• **Brief**: Below is a set of records. Please retype every one exactly.

• **Records supplied**:

----------------------------------------

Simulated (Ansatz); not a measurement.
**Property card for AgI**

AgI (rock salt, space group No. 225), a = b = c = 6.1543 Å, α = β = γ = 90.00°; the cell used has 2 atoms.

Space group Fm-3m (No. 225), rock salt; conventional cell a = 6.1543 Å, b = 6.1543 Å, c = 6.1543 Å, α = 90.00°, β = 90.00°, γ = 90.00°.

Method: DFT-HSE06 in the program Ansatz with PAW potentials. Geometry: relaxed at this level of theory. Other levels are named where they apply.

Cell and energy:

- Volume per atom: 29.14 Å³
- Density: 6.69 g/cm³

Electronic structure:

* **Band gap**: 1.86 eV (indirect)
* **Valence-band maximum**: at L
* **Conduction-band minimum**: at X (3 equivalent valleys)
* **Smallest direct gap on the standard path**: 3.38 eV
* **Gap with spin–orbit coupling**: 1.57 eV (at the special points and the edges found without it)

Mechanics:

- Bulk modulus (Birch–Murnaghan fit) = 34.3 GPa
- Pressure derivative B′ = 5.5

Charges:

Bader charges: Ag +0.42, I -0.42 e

----------------------------------------

• **Written reply**:
Simulated (Ansatz); not a measurement.
**Property card for AgI**

AgI (rock salt, space group No. 225), a = b = c = 6.1543 Å, α = β = γ = 90.00°; the cell used has 2 atoms.

Space group Fm-3m (No. 225), rock salt; conventional cell a = 6.1543 Å, b = 6.1543 Å, c = 6.1543 Å, α = 90.00°, β = 90.00°, γ = 90.00°.

Method: DFT-HSE06 in the program Ansatz with PAW potentials. Geometry: relaxed at this level of theory. Other levels are named where they apply.

Cell and energy:

- Volume per atom: 29.14 Å³
- Density: 6.69 g/cm³

Electronic structure:

* **Band gap**: 1.86 eV (indirect)
* **Valence-band maximum**: at L
* **Conduction-band minimum**: at X (3 equivalent valleys)
* **Smallest direct gap on the standard path**: 3.38 eV
* **Gap with spin–orbit coupling**: 1.57 eV (at the special points and the edges found without it)

Mechanics:

- Bulk modulus (Birch–Murnaghan fit) = 34.3 GPa
- Pressure derivative B′ = 5.5

Charges:

Bader charges: Ag +0.42, I -0.42 e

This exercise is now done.